______________________________

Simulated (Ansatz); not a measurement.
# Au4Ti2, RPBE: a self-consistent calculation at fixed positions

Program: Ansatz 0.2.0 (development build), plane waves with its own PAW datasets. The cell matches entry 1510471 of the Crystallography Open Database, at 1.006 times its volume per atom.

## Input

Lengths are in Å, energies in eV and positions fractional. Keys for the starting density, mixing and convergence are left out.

______________________________

Produce an exact copy of all the records.

Simulated (Ansatz); not a measurement.
# Au4Ti2, RPBE: a self-consistent calculation at fixed positions

Program: Ansatz 0.2.0 (development build), plane waves with its own PAW datasets. The cell matches entry 1510471 of the Crystallography Open Database, at 1.006 times its volume per atom.

## Input

Lengths are in Å, energies in eV and positions fractional. Keys for the starting density, mixing and convergence are left out.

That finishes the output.